------ Listed entries
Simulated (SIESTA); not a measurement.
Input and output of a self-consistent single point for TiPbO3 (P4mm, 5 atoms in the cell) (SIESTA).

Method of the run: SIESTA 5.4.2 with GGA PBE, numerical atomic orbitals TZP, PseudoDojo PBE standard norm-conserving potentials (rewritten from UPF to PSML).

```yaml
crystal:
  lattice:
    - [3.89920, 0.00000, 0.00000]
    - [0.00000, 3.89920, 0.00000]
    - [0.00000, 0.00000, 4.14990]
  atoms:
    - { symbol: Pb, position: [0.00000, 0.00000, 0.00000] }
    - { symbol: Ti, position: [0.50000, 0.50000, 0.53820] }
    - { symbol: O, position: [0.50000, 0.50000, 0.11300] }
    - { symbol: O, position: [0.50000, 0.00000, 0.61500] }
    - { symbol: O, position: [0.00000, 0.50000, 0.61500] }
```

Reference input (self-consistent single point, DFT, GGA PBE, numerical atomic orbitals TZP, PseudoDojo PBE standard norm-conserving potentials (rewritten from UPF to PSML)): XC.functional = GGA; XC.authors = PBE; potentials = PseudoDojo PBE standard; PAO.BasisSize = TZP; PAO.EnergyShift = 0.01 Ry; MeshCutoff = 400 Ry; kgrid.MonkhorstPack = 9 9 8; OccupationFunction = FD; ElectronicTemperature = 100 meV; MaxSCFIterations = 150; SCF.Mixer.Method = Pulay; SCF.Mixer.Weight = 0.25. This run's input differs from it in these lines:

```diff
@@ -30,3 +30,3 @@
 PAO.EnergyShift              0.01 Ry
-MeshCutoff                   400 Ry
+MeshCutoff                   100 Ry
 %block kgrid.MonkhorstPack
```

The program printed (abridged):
------------

**Requirement:**
Repeat the records above in full, character for character.

**Written reply:**
Simulated (SIESTA); not a measurement.
Input and output of a self-consistent single point for TiPbO3 (P4mm, 5 atoms in the cell) (SIESTA).

Method of the run: SIESTA 5.4.2 with GGA PBE, numerical atomic orbitals TZP, PseudoDojo PBE standard norm-conserving potentials (rewritten from UPF to PSML).

```yaml
crystal:
  lattice:
    - [3.89920, 0.00000, 0.00000]
    - [0.00000, 3.89920, 0.00000]
    - [0.00000, 0.00000, 4.14990]
  atoms:
    - { symbol: Pb, position: [0.00000, 0.00000, 0.00000] }
    - { symbol: Ti, position: [0.50000, 0.50000, 0.53820] }
    - { symbol: O, position: [0.50000, 0.50000, 0.11300] }
    - { symbol: O, position: [0.50000, 0.00000, 0.61500] }
    - { symbol: O, position: [0.00000, 0.50000, 0.61500] }
```

Reference input (self-consistent single point, DFT, GGA PBE, numerical atomic orbitals TZP, PseudoDojo PBE standard norm-conserving potentials (rewritten from UPF to PSML)): XC.functional = GGA; XC.authors = PBE; potentials = PseudoDojo PBE standard; PAO.BasisSize = TZP; PAO.EnergyShift = 0.01 Ry; MeshCutoff = 400 Ry; kgrid.MonkhorstPack = 9 9 8; OccupationFunction = FD; ElectronicTemperature = 100 meV; MaxSCFIterations = 150; SCF.Mixer.Method = Pulay; SCF.Mixer.Weight = 0.25. This run's input differs from it in these lines:

```diff
@@ -30,3 +30,3 @@
 PAO.EnergyShift              0.01 Ry
-MeshCutoff                   400 Ry
+MeshCutoff                   100 Ry
 %block kgrid.MonkhorstPack
```

The program printed (abridged):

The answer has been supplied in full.